**Action item**
Only one stretch of the listing below is wanted. Give it again exactly, from the line with "- HOMO energy (Kohn–Sham orbital): −15.37 eV" through the line with "- LUMO energy (Kohn–Sham orbital): −9.14 eV".

BEGIN Dataset content

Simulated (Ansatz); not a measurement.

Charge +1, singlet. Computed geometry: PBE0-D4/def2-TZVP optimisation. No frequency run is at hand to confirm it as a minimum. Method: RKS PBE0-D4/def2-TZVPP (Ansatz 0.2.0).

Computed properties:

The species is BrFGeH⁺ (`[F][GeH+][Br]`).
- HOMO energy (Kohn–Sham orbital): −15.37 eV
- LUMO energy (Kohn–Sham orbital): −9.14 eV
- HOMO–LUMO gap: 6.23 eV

END Dataset content

**Answer box**
- HOMO energy (Kohn–Sham orbital): −15.37 eV
- LUMO energy (Kohn–Sham orbital): −9.14 eV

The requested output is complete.